_ACTIVITY_:
An exact copy of the listing is required.

_SUPPLIED INFORMATION_:
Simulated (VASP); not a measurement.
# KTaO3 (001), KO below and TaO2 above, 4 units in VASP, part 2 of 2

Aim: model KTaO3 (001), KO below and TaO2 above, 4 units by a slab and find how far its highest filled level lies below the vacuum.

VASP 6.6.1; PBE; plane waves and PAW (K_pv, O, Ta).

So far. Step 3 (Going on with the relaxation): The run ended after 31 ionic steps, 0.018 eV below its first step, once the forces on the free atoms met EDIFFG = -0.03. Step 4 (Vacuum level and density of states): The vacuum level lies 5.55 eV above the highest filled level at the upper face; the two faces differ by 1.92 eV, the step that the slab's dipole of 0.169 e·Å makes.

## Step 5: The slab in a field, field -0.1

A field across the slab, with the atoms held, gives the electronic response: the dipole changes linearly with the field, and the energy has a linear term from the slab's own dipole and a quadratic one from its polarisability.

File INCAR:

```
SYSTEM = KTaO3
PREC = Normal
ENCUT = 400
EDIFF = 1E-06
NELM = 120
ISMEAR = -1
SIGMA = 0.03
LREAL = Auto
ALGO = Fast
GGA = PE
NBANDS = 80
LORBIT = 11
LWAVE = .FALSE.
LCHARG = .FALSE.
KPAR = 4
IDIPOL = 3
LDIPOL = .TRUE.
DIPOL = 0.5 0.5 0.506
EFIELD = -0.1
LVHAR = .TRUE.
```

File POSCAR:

_TASK RESULT_:
Simulated (VASP); not a measurement.
# KTaO3 (001), KO below and TaO2 above, 4 units in VASP, part 2 of 2

Aim: model KTaO3 (001), KO below and TaO2 above, 4 units by a slab and find how far its highest filled level lies below the vacuum.

VASP 6.6.1; PBE; plane waves and PAW (K_pv, O, Ta).

So far. Step 3 (Going on with the relaxation): The run ended after 31 ionic steps, 0.018 eV below its first step, once the forces on the free atoms met EDIFFG = -0.03. Step 4 (Vacuum level and density of states): The vacuum level lies 5.55 eV above the highest filled level at the upper face; the two faces differ by 1.92 eV, the step that the slab's dipole of 0.169 e·Å makes.

## Step 5: The slab in a field, field -0.1

A field across the slab, with the atoms held, gives the electronic response: the dipole changes linearly with the field, and the energy has a linear term from the slab's own dipole and a quadratic one from its polarisability.

File INCAR:

```
SYSTEM = KTaO3
PREC = Normal
ENCUT = 400
EDIFF = 1E-06
NELM = 120
ISMEAR = -1
SIGMA = 0.03
LREAL = Auto
ALGO = Fast
GGA = PE
NBANDS = 80
LORBIT = 11
LWAVE = .FALSE.
LCHARG = .FALSE.
KPAR = 4
IDIPOL = 3
LDIPOL = .TRUE.
DIPOL = 0.5 0.5 0.506
EFIELD = -0.1
LVHAR = .TRUE.
```

File POSCAR:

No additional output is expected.